--------------------------------------------------

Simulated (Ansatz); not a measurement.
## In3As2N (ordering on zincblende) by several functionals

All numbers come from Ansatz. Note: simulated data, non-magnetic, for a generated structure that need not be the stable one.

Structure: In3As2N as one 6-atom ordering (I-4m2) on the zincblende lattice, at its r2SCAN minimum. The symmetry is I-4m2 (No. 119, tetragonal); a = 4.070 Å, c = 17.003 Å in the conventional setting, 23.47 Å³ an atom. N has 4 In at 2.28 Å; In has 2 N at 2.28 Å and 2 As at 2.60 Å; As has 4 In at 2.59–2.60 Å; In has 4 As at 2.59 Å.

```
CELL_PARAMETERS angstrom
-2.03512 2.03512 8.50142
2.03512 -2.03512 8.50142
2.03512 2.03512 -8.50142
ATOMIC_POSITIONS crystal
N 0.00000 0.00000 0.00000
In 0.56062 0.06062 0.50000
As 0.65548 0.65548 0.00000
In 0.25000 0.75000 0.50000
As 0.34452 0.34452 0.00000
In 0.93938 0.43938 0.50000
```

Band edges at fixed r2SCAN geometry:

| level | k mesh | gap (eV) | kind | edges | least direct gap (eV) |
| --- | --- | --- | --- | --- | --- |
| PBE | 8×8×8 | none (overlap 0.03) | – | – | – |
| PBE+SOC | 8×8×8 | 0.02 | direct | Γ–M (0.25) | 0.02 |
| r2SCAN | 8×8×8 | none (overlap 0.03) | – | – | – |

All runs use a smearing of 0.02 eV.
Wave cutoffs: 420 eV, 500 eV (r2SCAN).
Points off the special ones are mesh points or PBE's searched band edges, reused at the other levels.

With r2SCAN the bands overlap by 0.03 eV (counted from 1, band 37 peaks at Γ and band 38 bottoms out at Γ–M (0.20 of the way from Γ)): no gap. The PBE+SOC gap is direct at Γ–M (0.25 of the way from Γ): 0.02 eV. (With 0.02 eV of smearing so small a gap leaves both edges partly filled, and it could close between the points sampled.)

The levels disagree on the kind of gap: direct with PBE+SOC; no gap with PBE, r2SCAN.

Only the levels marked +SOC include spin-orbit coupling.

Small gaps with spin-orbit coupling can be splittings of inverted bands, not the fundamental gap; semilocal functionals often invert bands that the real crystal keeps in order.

--------------------------------------------------

*Work order*
Above are the records. Print exactly, and only, the lines from the line with "All numbers come" to the line with "direct gap (eV) |", both inclusive.

*Written solution*
All numbers come from Ansatz. Note: simulated data, non-magnetic, for a generated structure that need not be the stable one.

Structure: In3As2N as one 6-atom ordering (I-4m2) on the zincblende lattice, at its r2SCAN minimum. The symmetry is I-4m2 (No. 119, tetragonal); a = 4.070 Å, c = 17.003 Å in the conventional setting, 23.47 Å³ an atom. N has 4 In at 2.28 Å; In has 2 N at 2.28 Å and 2 As at 2.60 Å; As has 4 In at 2.59–2.60 Å; In has 4 As at 2.59 Å.

```
CELL_PARAMETERS angstrom
-2.03512 2.03512 8.50142
2.03512 -2.03512 8.50142
2.03512 2.03512 -8.50142
ATOMIC_POSITIONS crystal
N 0.00000 0.00000 0.00000
In 0.56062 0.06062 0.50000
As 0.65548 0.65548 0.00000
In 0.25000 0.75000 0.50000
As 0.34452 0.34452 0.00000
In 0.93938 0.43938 0.50000
```

Band edges at fixed r2SCAN geometry:

| level | k mesh | gap (eV) | kind | edges | least direct gap (eV) |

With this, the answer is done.